Extracted information:
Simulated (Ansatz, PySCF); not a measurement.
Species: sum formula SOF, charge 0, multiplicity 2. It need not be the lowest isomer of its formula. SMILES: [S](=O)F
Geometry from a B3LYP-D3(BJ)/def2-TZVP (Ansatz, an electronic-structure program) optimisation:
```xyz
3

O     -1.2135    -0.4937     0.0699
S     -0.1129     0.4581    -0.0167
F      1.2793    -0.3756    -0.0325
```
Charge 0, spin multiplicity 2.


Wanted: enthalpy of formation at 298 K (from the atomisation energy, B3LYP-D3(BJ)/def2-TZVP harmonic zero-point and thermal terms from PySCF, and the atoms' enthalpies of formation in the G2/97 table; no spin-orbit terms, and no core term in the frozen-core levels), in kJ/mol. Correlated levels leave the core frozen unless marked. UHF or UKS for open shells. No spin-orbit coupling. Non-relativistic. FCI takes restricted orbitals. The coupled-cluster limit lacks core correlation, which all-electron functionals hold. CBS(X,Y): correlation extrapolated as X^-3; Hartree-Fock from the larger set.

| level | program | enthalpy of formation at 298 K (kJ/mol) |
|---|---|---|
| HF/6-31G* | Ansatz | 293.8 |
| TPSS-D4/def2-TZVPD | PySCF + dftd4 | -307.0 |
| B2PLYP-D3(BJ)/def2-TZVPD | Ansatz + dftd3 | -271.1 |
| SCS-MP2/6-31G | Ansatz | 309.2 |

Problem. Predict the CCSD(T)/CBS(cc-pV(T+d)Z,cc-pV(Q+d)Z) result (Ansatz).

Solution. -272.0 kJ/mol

Requirement: Print the records above verbatim from their first line to the line containing "Charge 0, spin multiplicity 2.", both included, and stop there.

Written solution:
Simulated (Ansatz, PySCF); not a measurement.
Species: sum formula SOF, charge 0, multiplicity 2. It need not be the lowest isomer of its formula. SMILES: [S](=O)F
Geometry from a B3LYP-D3(BJ)/def2-TZVP (Ansatz, an electronic-structure program) optimisation:
```xyz
3

O     -1.2135    -0.4937     0.0699
S     -0.1129     0.4581    -0.0167
F      1.2793    -0.3756    -0.0325
```
Charge 0, spin multiplicity 2.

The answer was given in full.